# # # #

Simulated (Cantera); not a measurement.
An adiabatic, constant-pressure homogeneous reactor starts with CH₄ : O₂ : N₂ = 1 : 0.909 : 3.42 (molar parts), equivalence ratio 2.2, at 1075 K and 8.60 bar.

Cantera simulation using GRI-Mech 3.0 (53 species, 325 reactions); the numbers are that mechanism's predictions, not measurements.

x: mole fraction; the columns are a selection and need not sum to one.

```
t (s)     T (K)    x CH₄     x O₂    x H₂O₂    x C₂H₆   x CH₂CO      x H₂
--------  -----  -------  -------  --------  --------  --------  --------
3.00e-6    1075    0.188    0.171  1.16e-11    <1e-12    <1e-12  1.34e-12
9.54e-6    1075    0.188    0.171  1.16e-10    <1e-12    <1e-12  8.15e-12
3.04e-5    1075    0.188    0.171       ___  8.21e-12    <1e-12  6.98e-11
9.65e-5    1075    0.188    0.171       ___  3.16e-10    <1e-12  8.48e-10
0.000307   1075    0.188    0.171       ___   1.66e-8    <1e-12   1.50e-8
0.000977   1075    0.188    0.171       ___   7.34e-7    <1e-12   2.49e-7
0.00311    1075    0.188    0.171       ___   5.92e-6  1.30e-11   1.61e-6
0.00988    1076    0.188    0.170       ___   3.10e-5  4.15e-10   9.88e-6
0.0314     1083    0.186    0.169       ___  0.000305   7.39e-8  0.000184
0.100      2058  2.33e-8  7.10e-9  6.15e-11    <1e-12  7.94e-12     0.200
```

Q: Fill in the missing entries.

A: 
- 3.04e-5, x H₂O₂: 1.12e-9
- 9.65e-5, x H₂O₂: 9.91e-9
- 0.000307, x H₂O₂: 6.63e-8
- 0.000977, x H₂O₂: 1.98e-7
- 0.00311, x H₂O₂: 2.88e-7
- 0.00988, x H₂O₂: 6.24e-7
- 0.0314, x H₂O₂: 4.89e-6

# # # #

**Requirement**
Among the records above, repeat exactly the line with "- 3.04e-5, x H₂O₂: 1.12e-9", the line with "- 0.00988, x H₂O₂: 6.24e-7", and every line in between, and only those.

**Exercise answer**
- 3.04e-5, x H₂O₂: 1.12e-9
- 9.65e-5, x H₂O₂: 9.91e-9
- 0.000307, x H₂O₂: 6.63e-8
- 0.000977, x H₂O₂: 1.98e-7
- 0.00311, x H₂O₂: 2.88e-7
- 0.00988, x H₂O₂: 6.24e-7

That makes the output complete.